+---+
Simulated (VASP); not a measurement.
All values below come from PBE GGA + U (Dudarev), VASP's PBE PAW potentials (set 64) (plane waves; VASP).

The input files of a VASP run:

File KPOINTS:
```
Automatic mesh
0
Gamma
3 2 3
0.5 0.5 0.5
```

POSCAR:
+---+

▸ **EXERCISE**:
Repeat the records above in full, character for character.

▸ **TASK SOLUTION**:
Simulated (VASP); not a measurement.
All values below come from PBE GGA + U (Dudarev), VASP's PBE PAW potentials (set 64) (plane waves; VASP).

The input files of a VASP run:

File KPOINTS:
```
Automatic mesh
0
Gamma
3 2 3
0.5 0.5 0.5
```

POSCAR:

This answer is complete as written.